#### Work request:
Retype exactly the lines below, beginning with the first and ending with the line where "What structure is drawn here?" appears.

===
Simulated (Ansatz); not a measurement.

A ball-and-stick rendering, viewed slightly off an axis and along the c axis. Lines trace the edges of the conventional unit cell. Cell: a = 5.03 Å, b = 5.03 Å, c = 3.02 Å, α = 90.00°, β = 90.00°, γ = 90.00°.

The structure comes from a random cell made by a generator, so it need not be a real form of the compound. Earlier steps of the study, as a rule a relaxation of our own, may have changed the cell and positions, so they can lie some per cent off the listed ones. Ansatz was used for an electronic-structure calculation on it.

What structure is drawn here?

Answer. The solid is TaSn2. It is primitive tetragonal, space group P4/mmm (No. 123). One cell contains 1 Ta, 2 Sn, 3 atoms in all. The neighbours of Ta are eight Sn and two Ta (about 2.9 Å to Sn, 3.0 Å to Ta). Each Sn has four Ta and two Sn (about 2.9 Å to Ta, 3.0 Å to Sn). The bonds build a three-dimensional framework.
===

#### Response area:
Simulated (Ansatz); not a measurement.

A ball-and-stick rendering, viewed slightly off an axis and along the c axis. Lines trace the edges of the conventional unit cell. Cell: a = 5.03 Å, b = 5.03 Å, c = 3.02 Å, α = 90.00°, β = 90.00°, γ = 90.00°.

The structure comes from a random cell made by a generator, so it need not be a real form of the compound. Earlier steps of the study, as a rule a relaxation of our own, may have changed the cell and positions, so they can lie some per cent off the listed ones. Ansatz was used for an electronic-structure calculation on it.

What structure is drawn here?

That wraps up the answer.